==*==

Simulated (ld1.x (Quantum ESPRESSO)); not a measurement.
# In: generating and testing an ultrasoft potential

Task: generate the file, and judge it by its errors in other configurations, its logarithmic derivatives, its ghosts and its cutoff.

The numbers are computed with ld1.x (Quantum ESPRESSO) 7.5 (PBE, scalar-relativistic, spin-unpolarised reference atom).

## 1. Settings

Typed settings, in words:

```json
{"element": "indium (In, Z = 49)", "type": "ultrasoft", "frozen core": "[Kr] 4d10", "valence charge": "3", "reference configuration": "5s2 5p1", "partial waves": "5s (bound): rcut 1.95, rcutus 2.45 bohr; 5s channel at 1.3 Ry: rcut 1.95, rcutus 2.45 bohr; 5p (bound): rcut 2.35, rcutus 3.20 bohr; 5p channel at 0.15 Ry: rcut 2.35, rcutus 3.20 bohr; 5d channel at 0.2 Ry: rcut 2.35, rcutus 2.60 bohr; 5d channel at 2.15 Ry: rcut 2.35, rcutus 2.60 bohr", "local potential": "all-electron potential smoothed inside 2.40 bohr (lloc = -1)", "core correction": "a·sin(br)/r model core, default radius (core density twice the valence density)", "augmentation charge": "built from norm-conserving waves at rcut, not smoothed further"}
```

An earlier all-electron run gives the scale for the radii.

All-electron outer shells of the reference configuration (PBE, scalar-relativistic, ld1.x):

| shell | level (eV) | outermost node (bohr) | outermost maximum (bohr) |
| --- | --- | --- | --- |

==*==

▶ _WORK TASK_:
What you return must be an exact retyping of the lines above starting at the line with "## 1. Settings" and ending at the line with "All-electron outer shells", and nothing besides.

▶ _YOUR SOLUTION_:
## 1. Settings

Typed settings, in words:

```json
{"element": "indium (In, Z = 49)", "type": "ultrasoft", "frozen core": "[Kr] 4d10", "valence charge": "3", "reference configuration": "5s2 5p1", "partial waves": "5s (bound): rcut 1.95, rcutus 2.45 bohr; 5s channel at 1.3 Ry: rcut 1.95, rcutus 2.45 bohr; 5p (bound): rcut 2.35, rcutus 3.20 bohr; 5p channel at 0.15 Ry: rcut 2.35, rcutus 3.20 bohr; 5d channel at 0.2 Ry: rcut 2.35, rcutus 2.60 bohr; 5d channel at 2.15 Ry: rcut 2.35, rcutus 2.60 bohr", "local potential": "all-electron potential smoothed inside 2.40 bohr (lloc = -1)", "core correction": "a·sin(br)/r model core, default radius (core density twice the valence density)", "augmentation charge": "built from norm-conserving waves at rcut, not smoothed further"}
```

An earlier all-electron run gives the scale for the radii.

All-electron outer shells of the reference configuration (PBE, scalar-relativistic, ld1.x):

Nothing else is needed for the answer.